____________

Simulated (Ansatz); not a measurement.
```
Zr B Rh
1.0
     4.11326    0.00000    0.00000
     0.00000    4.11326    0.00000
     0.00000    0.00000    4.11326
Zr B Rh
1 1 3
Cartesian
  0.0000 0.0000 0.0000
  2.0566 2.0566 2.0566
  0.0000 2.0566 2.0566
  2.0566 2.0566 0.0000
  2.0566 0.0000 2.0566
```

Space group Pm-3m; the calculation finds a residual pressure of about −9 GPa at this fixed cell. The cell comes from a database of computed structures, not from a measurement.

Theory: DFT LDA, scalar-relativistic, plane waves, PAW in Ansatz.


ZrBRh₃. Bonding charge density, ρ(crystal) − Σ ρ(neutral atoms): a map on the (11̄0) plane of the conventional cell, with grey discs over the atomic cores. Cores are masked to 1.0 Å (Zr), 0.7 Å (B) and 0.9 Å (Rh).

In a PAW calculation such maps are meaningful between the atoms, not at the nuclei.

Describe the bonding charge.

____________

▶ **WORK REQUEST**
Would you write out each entry precisely as it is given?

▶ **ANSWER SPACE**
Simulated (Ansatz); not a measurement.
```
Zr B Rh
1.0
     4.11326    0.00000    0.00000
     0.00000    4.11326    0.00000
     0.00000    0.00000    4.11326
Zr B Rh
1 1 3
Cartesian
  0.0000 0.0000 0.0000
  2.0566 2.0566 2.0566
  0.0000 2.0566 2.0566
  2.0566 2.0566 0.0000
  2.0566 0.0000 2.0566
```

Space group Pm-3m; the calculation finds a residual pressure of about −9 GPa at this fixed cell. The cell comes from a database of computed structures, not from a measurement.

Theory: DFT LDA, scalar-relativistic, plane waves, PAW in Ansatz.


ZrBRh₃. Bonding charge density, ρ(crystal) − Σ ρ(neutral atoms): a map on the (11̄0) plane of the conventional cell, with grey discs over the atomic cores. Cores are masked to 1.0 Å (Zr), 0.7 Å (B) and 0.9 Å (Rh).

In a PAW calculation such maps are meaningful between the atoms, not at the nuclei.

Describe the bonding charge.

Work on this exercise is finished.